◆ Supplied data
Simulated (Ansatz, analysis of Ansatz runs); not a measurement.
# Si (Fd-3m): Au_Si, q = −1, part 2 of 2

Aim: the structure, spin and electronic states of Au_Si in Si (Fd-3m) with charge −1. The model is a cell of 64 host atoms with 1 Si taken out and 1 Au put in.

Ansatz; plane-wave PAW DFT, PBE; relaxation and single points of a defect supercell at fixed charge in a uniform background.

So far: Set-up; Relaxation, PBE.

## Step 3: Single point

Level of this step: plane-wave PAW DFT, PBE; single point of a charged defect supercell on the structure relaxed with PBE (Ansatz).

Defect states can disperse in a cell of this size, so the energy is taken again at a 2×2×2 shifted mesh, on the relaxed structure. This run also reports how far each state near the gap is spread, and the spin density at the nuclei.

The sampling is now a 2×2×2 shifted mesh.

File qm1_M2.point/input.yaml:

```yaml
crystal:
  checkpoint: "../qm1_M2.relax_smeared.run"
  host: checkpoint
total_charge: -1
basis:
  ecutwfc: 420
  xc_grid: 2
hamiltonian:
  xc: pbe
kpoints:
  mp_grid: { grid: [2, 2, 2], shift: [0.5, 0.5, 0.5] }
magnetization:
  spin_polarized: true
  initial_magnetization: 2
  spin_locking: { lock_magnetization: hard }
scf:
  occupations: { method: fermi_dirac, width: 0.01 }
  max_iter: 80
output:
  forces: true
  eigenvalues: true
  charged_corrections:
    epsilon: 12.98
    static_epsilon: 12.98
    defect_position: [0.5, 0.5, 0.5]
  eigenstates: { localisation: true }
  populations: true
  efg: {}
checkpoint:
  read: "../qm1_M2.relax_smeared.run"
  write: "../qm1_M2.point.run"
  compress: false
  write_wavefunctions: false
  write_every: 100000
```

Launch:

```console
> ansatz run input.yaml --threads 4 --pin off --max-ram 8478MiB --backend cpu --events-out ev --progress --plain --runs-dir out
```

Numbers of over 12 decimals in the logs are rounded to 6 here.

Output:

◆ Work order
All lines in the data above from the one with "# Si (Fd-3m): Au_Si, q = −1, part 2 of 2" through the one with "Level of this" must be repeated exactly, and no others.

◆ Expected answer
# Si (Fd-3m): Au_Si, q = −1, part 2 of 2

Aim: the structure, spin and electronic states of Au_Si in Si (Fd-3m) with charge −1. The model is a cell of 64 host atoms with 1 Si taken out and 1 Au put in.

Ansatz; plane-wave PAW DFT, PBE; relaxation and single points of a defect supercell at fixed charge in a uniform background.

So far: Set-up; Relaxation, PBE.

## Step 3: Single point

Level of this step: plane-wave PAW DFT, PBE; single point of a charged defect supercell on the structure relaxed with PBE (Ansatz).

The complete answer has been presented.